## Exercise
Nothing should differ between your answer and the records below.

++++ Information ++++
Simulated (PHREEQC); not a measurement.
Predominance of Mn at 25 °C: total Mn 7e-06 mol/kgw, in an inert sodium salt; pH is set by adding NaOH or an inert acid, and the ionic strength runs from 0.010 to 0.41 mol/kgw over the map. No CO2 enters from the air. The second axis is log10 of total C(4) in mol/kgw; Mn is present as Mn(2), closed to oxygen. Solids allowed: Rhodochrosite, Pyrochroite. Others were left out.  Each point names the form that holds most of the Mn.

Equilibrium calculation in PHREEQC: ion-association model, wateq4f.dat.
++++

## Task result
Simulated (PHREEQC); not a measurement.
Predominance of Mn at 25 °C: total Mn 7e-06 mol/kgw, in an inert sodium salt; pH is set by adding NaOH or an inert acid, and the ionic strength runs from 0.010 to 0.41 mol/kgw over the map. No CO2 enters from the air. The second axis is log10 of total C(4) in mol/kgw; Mn is present as Mn(2), closed to oxygen. Solids allowed: Rhodochrosite, Pyrochroite. Others were left out.  Each point names the form that holds most of the Mn.

Equilibrium calculation in PHREEQC: ion-association model, wateq4f.dat.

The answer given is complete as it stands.